> _Task item_
A stretch of the entries below is to be set down exactly, running from the line with "The structure of" through the line with "The input as", both included, and no other line.

> _Material provided_
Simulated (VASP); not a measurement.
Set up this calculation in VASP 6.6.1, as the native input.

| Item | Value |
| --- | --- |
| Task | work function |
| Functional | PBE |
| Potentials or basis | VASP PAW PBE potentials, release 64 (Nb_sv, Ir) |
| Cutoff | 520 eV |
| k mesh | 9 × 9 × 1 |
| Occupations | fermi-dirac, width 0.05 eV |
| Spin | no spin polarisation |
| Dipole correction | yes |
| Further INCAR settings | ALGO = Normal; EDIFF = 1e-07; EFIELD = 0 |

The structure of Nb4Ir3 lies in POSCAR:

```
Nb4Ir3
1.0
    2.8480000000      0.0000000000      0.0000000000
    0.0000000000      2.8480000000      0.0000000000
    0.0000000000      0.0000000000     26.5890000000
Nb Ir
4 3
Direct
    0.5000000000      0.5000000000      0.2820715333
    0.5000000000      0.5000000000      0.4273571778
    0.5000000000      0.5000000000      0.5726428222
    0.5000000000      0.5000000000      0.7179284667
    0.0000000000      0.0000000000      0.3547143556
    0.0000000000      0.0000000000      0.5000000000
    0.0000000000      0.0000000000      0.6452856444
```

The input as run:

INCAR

> _Answer space_
The structure of Nb4Ir3 lies in POSCAR:

```
Nb4Ir3
1.0
    2.8480000000      0.0000000000      0.0000000000
    0.0000000000      2.8480000000      0.0000000000
    0.0000000000      0.0000000000     26.5890000000
Nb Ir
4 3
Direct
    0.5000000000      0.5000000000      0.2820715333
    0.5000000000      0.5000000000      0.4273571778
    0.5000000000      0.5000000000      0.5726428222
    0.5000000000      0.5000000000      0.7179284667
    0.0000000000      0.0000000000      0.3547143556
    0.0000000000      0.0000000000      0.5000000000
    0.0000000000      0.0000000000      0.6452856444
```

The input as run:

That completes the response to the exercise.